§ Work order:
Copy the records below verbatim, from the first line through the line containing "Aim: the energies", inclusive, and output nothing else.

Provided records section start

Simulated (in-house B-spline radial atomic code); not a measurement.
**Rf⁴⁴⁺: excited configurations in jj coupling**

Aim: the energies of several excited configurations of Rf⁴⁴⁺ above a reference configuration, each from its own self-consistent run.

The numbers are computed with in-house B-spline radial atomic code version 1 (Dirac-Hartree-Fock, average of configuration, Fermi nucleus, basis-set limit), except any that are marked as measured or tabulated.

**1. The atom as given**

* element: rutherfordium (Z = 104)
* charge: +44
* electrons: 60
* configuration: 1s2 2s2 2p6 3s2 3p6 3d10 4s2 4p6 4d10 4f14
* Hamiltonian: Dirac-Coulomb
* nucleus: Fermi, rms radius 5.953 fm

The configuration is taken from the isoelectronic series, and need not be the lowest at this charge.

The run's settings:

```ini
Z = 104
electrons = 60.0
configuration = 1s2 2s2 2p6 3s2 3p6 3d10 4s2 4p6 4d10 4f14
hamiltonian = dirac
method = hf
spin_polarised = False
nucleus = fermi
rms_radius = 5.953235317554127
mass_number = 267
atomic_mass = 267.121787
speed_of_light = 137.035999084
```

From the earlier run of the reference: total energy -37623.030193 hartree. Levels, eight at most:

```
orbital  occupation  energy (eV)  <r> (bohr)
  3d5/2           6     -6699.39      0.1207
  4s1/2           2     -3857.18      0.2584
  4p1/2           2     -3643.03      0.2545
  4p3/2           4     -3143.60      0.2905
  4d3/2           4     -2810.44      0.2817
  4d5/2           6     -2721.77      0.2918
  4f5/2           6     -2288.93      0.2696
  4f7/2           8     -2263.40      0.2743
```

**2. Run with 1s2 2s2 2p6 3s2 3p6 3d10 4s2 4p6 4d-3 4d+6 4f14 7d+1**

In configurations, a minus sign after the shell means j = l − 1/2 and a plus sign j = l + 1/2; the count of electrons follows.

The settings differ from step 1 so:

Provided records section end

§ Exercise solution:
Simulated (in-house B-spline radial atomic code); not a measurement.
**Rf⁴⁴⁺: excited configurations in jj coupling**

Aim: the energies of several excited configurations of Rf⁴⁴⁺ above a reference configuration, each from its own self-consistent run.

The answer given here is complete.